## [Work instruction]
Repeat the entries exactly as they are written.

┌──

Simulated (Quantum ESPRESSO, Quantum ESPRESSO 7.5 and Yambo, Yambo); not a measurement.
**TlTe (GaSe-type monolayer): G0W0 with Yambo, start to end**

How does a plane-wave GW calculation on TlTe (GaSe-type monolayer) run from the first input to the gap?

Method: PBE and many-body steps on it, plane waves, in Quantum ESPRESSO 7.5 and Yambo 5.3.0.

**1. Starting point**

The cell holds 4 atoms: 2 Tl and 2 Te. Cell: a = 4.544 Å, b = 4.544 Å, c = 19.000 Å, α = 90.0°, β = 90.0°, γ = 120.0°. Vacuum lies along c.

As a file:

└──

## [Exercise solution]
Simulated (Quantum ESPRESSO, Quantum ESPRESSO 7.5 and Yambo, Yambo); not a measurement.
**TlTe (GaSe-type monolayer): G0W0 with Yambo, start to end**

How does a plane-wave GW calculation on TlTe (GaSe-type monolayer) run from the first input to the gap?

Method: PBE and many-body steps on it, plane waves, in Quantum ESPRESSO 7.5 and Yambo 5.3.0.

**1. Starting point**

The cell holds 4 atoms: 2 Tl and 2 Te. Cell: a = 4.544 Å, b = 4.544 Å, c = 19.000 Å, α = 90.0°, β = 90.0°, γ = 120.0°. Vacuum lies along c.

As a file:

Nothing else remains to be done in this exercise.